**** Extracted data ****

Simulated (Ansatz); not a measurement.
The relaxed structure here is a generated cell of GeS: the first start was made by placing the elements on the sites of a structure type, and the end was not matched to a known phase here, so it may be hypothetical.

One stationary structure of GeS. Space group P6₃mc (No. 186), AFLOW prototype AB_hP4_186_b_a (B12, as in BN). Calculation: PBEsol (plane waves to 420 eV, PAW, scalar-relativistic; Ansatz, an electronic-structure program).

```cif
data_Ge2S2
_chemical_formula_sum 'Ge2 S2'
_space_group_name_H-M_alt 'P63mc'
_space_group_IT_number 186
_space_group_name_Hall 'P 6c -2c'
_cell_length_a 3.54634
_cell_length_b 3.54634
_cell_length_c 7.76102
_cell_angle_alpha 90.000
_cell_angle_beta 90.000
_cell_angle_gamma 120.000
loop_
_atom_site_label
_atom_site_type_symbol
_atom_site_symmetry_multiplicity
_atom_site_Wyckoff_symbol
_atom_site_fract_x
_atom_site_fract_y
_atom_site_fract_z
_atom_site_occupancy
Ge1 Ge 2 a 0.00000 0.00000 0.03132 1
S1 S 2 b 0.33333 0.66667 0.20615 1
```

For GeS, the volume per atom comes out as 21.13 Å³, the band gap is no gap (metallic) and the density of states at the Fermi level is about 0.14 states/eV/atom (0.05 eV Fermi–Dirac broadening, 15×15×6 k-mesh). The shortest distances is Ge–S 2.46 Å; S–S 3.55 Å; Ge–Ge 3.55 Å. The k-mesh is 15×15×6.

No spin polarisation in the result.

****

**Task item:**
Every entry must be given again exactly as it reads.

**Task result:**
Simulated (Ansatz); not a measurement.
The relaxed structure here is a generated cell of GeS: the first start was made by placing the elements on the sites of a structure type, and the end was not matched to a known phase here, so it may be hypothetical.

One stationary structure of GeS. Space group P6₃mc (No. 186), AFLOW prototype AB_hP4_186_b_a (B12, as in BN). Calculation: PBEsol (plane waves to 420 eV, PAW, scalar-relativistic; Ansatz, an electronic-structure program).

```cif
data_Ge2S2
_chemical_formula_sum 'Ge2 S2'
_space_group_name_H-M_alt 'P63mc'
_space_group_IT_number 186
_space_group_name_Hall 'P 6c -2c'
_cell_length_a 3.54634
_cell_length_b 3.54634
_cell_length_c 7.76102
_cell_angle_alpha 90.000
_cell_angle_beta 90.000
_cell_angle_gamma 120.000
loop_
_atom_site_label
_atom_site_type_symbol
_atom_site_symmetry_multiplicity
_atom_site_Wyckoff_symbol
_atom_site_fract_x
_atom_site_fract_y
_atom_site_fract_z
_atom_site_occupancy
Ge1 Ge 2 a 0.00000 0.00000 0.03132 1
S1 S 2 b 0.33333 0.66667 0.20615 1
```

For GeS, the volume per atom comes out as 21.13 Å³, the band gap is no gap (metallic) and the density of states at the Fermi level is about 0.14 states/eV/atom (0.05 eV Fermi–Dirac broadening, 15×15×6 k-mesh). The shortest distances is Ge–S 2.46 Å; S–S 3.55 Å; Ge–Ge 3.55 Å. The k-mesh is 15×15×6.

No spin polarisation in the result.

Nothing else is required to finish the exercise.